## Exercise data
--------------------------------

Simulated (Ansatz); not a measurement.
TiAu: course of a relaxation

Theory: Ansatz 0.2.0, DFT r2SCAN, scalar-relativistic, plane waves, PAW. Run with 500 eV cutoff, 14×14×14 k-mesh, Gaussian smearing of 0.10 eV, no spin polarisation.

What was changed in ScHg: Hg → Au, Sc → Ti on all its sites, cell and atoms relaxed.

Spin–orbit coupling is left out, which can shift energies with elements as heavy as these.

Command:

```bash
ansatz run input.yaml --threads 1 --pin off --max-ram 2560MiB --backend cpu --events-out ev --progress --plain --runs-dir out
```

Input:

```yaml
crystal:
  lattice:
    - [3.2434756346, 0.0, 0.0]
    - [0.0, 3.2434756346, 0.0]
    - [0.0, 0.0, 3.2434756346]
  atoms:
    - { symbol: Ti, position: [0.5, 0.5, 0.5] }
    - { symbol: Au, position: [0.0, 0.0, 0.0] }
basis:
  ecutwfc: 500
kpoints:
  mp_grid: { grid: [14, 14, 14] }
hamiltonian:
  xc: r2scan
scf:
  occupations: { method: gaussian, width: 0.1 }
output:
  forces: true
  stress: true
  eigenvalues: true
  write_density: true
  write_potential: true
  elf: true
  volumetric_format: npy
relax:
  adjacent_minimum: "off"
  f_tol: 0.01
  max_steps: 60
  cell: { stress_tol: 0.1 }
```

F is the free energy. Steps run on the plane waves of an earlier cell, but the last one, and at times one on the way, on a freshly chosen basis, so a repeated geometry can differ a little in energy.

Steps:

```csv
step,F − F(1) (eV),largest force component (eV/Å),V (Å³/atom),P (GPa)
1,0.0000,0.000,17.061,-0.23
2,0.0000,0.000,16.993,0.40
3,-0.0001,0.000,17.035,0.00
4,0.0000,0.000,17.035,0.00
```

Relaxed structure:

--------------------------------

## Work request
Please reproduce exactly the lines from the first one of the records above through the line containing "Theory: Ansatz 0.2.0, DFT", both included, and nothing else.

## Worked solution
Simulated (Ansatz); not a measurement.
TiAu: course of a relaxation

Theory: Ansatz 0.2.0, DFT r2SCAN, scalar-relativistic, plane waves, PAW. Run with 500 eV cutoff, 14×14×14 k-mesh, Gaussian smearing of 0.10 eV, no spin polarisation.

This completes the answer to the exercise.